■ **Work item**: Once you have located the line containing "Temperature and zero-point" in the material below, return it exactly along with each line after it through the line containing "Question: Which placement".

● ● ●

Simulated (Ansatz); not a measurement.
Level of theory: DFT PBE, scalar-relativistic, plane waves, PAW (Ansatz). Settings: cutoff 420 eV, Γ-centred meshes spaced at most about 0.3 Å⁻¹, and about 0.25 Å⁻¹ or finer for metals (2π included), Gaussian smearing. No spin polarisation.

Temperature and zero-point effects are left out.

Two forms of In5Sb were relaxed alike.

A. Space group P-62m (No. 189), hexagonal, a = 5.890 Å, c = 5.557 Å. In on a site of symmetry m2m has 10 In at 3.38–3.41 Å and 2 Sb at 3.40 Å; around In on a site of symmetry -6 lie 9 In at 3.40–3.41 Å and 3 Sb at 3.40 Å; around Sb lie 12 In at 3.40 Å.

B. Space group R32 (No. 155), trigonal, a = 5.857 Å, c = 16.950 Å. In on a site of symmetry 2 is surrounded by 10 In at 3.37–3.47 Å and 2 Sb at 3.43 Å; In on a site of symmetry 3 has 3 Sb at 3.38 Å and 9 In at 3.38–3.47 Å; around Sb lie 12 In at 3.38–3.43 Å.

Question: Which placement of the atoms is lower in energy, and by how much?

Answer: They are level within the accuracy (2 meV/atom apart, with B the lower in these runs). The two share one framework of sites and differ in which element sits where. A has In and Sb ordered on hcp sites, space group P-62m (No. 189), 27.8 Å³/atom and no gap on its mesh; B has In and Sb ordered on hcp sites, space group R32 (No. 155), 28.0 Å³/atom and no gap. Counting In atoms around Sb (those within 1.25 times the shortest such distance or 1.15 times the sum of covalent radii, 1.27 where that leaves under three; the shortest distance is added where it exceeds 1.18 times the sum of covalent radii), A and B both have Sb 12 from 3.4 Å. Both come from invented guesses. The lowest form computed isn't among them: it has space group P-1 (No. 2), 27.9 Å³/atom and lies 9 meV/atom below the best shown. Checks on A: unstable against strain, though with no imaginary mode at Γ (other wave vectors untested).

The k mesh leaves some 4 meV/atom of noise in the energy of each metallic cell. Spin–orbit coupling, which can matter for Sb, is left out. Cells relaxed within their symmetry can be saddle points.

● ● ●

■ **Answer space**:
Temperature and zero-point effects are left out.

Two forms of In5Sb were relaxed alike.

A. Space group P-62m (No. 189), hexagonal, a = 5.890 Å, c = 5.557 Å. In on a site of symmetry m2m has 10 In at 3.38–3.41 Å and 2 Sb at 3.40 Å; around In on a site of symmetry -6 lie 9 In at 3.40–3.41 Å and 3 Sb at 3.40 Å; around Sb lie 12 In at 3.40 Å.

B. Space group R32 (No. 155), trigonal, a = 5.857 Å, c = 16.950 Å. In on a site of symmetry 2 is surrounded by 10 In at 3.37–3.47 Å and 2 Sb at 3.43 Å; In on a site of symmetry 3 has 3 Sb at 3.38 Å and 9 In at 3.38–3.47 Å; around Sb lie 12 In at 3.38–3.43 Å.

Question: Which placement of the atoms is lower in energy, and by how much?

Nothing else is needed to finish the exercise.